EXERCISE | Copy the listing below line for line, starting at its first line and ending with the line that has "All numbers below" in it. Add nothing.

BEGIN
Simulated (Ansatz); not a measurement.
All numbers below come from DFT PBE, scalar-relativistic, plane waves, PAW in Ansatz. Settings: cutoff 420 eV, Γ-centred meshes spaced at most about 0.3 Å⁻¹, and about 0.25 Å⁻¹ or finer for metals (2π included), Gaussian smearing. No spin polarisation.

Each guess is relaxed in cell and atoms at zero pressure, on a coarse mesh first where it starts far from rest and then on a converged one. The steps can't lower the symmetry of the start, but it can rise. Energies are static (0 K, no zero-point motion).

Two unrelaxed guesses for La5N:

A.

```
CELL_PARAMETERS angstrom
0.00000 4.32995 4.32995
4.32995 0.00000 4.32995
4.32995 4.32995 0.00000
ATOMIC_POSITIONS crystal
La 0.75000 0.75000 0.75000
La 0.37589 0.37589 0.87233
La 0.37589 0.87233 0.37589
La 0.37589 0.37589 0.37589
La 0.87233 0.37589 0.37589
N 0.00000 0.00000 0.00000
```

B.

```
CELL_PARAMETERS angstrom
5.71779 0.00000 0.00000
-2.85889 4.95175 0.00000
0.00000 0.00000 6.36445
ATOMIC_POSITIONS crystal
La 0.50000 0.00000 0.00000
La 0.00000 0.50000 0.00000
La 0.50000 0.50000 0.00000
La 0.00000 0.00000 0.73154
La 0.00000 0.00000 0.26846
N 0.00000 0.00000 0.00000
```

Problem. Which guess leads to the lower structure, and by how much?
END

REPLY |
Simulated (Ansatz); not a measurement.
All numbers below come from DFT PBE, scalar-relativistic, plane waves, PAW in Ansatz. Settings: cutoff 420 eV, Γ-centred meshes spaced at most about 0.3 Å⁻¹, and about 0.25 Å⁻¹ or finer for metals (2π included), Gaussian smearing. No spin polarisation.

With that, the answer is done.